§ Dataset entries
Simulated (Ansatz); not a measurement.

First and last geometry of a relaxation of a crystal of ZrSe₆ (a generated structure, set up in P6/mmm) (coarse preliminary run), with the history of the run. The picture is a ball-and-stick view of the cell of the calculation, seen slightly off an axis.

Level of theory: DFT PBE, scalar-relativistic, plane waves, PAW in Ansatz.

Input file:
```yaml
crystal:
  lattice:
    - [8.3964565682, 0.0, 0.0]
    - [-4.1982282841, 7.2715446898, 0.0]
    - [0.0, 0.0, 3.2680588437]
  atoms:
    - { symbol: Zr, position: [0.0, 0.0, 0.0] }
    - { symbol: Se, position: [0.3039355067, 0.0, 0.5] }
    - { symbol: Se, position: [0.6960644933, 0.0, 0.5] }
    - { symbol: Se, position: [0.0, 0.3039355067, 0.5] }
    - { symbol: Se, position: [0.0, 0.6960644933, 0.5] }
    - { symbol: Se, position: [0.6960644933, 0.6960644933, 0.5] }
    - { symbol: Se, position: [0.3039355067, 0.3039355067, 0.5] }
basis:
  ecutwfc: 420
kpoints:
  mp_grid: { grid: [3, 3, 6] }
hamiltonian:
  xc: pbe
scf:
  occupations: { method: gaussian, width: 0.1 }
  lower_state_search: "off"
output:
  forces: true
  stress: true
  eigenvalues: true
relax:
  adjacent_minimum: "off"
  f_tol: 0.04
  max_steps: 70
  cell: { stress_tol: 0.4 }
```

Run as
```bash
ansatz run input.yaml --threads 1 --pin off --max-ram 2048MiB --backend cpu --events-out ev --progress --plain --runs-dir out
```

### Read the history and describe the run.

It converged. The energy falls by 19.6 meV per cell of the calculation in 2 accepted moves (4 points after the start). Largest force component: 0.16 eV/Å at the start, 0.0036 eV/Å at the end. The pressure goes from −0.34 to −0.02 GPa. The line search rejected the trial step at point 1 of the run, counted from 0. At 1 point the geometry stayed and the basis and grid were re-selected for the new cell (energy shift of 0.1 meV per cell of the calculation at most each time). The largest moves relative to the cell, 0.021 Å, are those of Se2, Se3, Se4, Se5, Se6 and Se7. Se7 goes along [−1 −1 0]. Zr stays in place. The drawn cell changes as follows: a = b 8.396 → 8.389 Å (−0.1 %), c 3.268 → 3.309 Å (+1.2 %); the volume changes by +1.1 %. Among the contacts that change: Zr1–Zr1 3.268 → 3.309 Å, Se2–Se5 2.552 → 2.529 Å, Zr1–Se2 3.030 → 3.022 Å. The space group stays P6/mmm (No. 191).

§ Requirement
Reproduce the records above line by line, without any change, up to and including the line that holds "### Read the history and describe the run.".

§ Solution
Simulated (Ansatz); not a measurement.

First and last geometry of a relaxation of a crystal of ZrSe₆ (a generated structure, set up in P6/mmm) (coarse preliminary run), with the history of the run. The picture is a ball-and-stick view of the cell of the calculation, seen slightly off an axis.

Level of theory: DFT PBE, scalar-relativistic, plane waves, PAW in Ansatz.

Input file:
```yaml
crystal:
  lattice:
    - [8.3964565682, 0.0, 0.0]
    - [-4.1982282841, 7.2715446898, 0.0]
    - [0.0, 0.0, 3.2680588437]
  atoms:
    - { symbol: Zr, position: [0.0, 0.0, 0.0] }
    - { symbol: Se, position: [0.3039355067, 0.0, 0.5] }
    - { symbol: Se, position: [0.6960644933, 0.0, 0.5] }
    - { symbol: Se, position: [0.0, 0.3039355067, 0.5] }
    - { symbol: Se, position: [0.0, 0.6960644933, 0.5] }
    - { symbol: Se, position: [0.6960644933, 0.6960644933, 0.5] }
    - { symbol: Se, position: [0.3039355067, 0.3039355067, 0.5] }
basis:
  ecutwfc: 420
kpoints:
  mp_grid: { grid: [3, 3, 6] }
hamiltonian:
  xc: pbe
scf:
  occupations: { method: gaussian, width: 0.1 }
  lower_state_search: "off"
output:
  forces: true
  stress: true
  eigenvalues: true
relax:
  adjacent_minimum: "off"
  f_tol: 0.04
  max_steps: 70
  cell: { stress_tol: 0.4 }
```

Run as
```bash
ansatz run input.yaml --threads 1 --pin off --max-ram 2048MiB --backend cpu --events-out ev --progress --plain --runs-dir out
```

### Read the history and describe the run.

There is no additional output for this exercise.